◇ ◇ ◇ ◇ ◇

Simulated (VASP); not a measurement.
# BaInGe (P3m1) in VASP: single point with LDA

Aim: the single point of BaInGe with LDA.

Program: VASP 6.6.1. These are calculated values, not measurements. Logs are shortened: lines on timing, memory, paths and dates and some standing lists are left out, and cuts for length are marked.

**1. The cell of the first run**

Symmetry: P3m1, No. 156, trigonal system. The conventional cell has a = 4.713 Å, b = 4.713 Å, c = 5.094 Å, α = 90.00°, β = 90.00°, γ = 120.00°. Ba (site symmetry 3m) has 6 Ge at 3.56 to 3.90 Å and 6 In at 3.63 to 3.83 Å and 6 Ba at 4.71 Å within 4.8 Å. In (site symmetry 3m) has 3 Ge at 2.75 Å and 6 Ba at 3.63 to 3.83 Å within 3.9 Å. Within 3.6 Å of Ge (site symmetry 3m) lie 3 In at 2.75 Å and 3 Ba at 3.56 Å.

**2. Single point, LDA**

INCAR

◇ ◇ ◇ ◇ ◇

• **Work task**
Within the material above, copy exactly the lines from the line that holds "Program: VASP 6.6.1." up to and including the line that holds "Single point, LDA**".

• **Reply**
Program: VASP 6.6.1. These are calculated values, not measurements. Logs are shortened: lines on timing, memory, paths and dates and some standing lists are left out, and cuts for length are marked.

**1. The cell of the first run**

Symmetry: P3m1, No. 156, trigonal system. The conventional cell has a = 4.713 Å, b = 4.713 Å, c = 5.094 Å, α = 90.00°, β = 90.00°, γ = 120.00°. Ba (site symmetry 3m) has 6 Ge at 3.56 to 3.90 Å and 6 In at 3.63 to 3.83 Å and 6 Ba at 4.71 Å within 4.8 Å. In (site symmetry 3m) has 3 Ge at 2.75 Å and 6 Ba at 3.63 to 3.83 Å within 3.9 Å. Within 3.6 Å of Ge (site symmetry 3m) lie 3 In at 2.75 Å and 3 Ba at 3.56 Å.

**2. Single point, LDA**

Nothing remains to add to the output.